* Record set
━━━━━━━━━━━━━━━━

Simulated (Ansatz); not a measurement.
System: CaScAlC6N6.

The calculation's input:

━━━━━━━━━━━━━━━━

* Brief
Every entry above needs to be written out again exactly.

* Written answer
Simulated (Ansatz); not a measurement.
System: CaScAlC6N6.

The calculation's input:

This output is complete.